The records should be restated exactly from their first line through the line with "a Si site**" in it.

:::

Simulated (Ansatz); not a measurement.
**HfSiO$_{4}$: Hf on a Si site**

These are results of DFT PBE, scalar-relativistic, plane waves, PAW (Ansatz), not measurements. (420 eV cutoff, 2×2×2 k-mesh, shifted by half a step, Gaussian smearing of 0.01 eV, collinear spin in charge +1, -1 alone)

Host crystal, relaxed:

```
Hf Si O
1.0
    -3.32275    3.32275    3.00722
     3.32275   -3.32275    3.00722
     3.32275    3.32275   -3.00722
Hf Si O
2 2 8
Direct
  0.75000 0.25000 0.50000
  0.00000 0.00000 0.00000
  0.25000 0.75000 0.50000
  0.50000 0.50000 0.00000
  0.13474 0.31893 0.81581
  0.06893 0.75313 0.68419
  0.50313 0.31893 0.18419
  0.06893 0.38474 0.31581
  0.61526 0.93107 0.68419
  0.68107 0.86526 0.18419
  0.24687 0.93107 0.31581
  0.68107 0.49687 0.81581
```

:::

# YOUR SOLUTION
Simulated (Ansatz); not a measurement.
**HfSiO$_{4}$: Hf on a Si site**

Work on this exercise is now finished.